- [Action item]
Would you quote the material below from its first line through the line containing "- Energy extrapolated", exactly and with both ends included?

- [Information shown]
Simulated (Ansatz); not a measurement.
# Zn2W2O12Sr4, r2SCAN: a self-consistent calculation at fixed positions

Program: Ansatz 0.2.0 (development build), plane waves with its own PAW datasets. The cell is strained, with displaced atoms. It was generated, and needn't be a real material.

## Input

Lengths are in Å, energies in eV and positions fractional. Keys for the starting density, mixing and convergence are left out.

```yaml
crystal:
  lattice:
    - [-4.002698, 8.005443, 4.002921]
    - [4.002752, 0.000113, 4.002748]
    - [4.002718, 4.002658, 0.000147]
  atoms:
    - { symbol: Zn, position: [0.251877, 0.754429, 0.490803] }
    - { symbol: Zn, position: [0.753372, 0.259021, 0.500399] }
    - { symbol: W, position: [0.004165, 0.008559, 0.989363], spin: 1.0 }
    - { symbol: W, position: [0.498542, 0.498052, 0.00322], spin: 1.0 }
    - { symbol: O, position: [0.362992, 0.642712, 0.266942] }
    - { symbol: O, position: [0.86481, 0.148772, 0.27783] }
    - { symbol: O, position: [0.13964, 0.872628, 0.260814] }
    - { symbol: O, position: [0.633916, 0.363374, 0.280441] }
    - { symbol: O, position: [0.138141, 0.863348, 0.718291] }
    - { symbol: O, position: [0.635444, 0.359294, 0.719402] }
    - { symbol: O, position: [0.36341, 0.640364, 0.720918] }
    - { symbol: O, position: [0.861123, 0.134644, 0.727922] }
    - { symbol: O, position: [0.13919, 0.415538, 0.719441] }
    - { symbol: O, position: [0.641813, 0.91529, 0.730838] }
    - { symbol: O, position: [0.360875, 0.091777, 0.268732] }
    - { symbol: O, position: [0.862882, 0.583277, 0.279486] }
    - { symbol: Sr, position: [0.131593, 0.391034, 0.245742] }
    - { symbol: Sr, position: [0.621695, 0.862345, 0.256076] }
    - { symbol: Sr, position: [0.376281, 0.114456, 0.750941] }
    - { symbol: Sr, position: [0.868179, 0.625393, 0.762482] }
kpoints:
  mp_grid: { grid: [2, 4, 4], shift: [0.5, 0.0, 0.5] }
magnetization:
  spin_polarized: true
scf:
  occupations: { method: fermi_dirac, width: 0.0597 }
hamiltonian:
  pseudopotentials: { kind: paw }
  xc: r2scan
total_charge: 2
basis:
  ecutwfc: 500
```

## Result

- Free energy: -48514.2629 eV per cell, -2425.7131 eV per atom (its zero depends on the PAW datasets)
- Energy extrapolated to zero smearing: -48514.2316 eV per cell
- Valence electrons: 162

- [Answer space]
Simulated (Ansatz); not a measurement.
# Zn2W2O12Sr4, r2SCAN: a self-consistent calculation at fixed positions

Program: Ansatz 0.2.0 (development build), plane waves with its own PAW datasets. The cell is strained, with displaced atoms. It was generated, and needn't be a real material.

## Input

Lengths are in Å, energies in eV and positions fractional. Keys for the starting density, mixing and convergence are left out.

```yaml
crystal:
  lattice:
    - [-4.002698, 8.005443, 4.002921]
    - [4.002752, 0.000113, 4.002748]
    - [4.002718, 4.002658, 0.000147]
  atoms:
    - { symbol: Zn, position: [0.251877, 0.754429, 0.490803] }
    - { symbol: Zn, position: [0.753372, 0.259021, 0.500399] }
    - { symbol: W, position: [0.004165, 0.008559, 0.989363], spin: 1.0 }
    - { symbol: W, position: [0.498542, 0.498052, 0.00322], spin: 1.0 }
    - { symbol: O, position: [0.362992, 0.642712, 0.266942] }
    - { symbol: O, position: [0.86481, 0.148772, 0.27783] }
    - { symbol: O, position: [0.13964, 0.872628, 0.260814] }
    - { symbol: O, position: [0.633916, 0.363374, 0.280441] }
    - { symbol: O, position: [0.138141, 0.863348, 0.718291] }
    - { symbol: O, position: [0.635444, 0.359294, 0.719402] }
    - { symbol: O, position: [0.36341, 0.640364, 0.720918] }
    - { symbol: O, position: [0.861123, 0.134644, 0.727922] }
    - { symbol: O, position: [0.13919, 0.415538, 0.719441] }
    - { symbol: O, position: [0.641813, 0.91529, 0.730838] }
    - { symbol: O, position: [0.360875, 0.091777, 0.268732] }
    - { symbol: O, position: [0.862882, 0.583277, 0.279486] }
    - { symbol: Sr, position: [0.131593, 0.391034, 0.245742] }
    - { symbol: Sr, position: [0.621695, 0.862345, 0.256076] }
    - { symbol: Sr, position: [0.376281, 0.114456, 0.750941] }
    - { symbol: Sr, position: [0.868179, 0.625393, 0.762482] }
kpoints:
  mp_grid: { grid: [2, 4, 4], shift: [0.5, 0.0, 0.5] }
magnetization:
  spin_polarized: true
scf:
  occupations: { method: fermi_dirac, width: 0.0597 }
hamiltonian:
  pseudopotentials: { kind: paw }
  xc: r2scan
total_charge: 2
basis:
  ecutwfc: 500
```

## Result

- Free energy: -48514.2629 eV per cell, -2425.7131 eV per atom (its zero depends on the PAW datasets)
- Energy extrapolated to zero smearing: -48514.2316 eV per cell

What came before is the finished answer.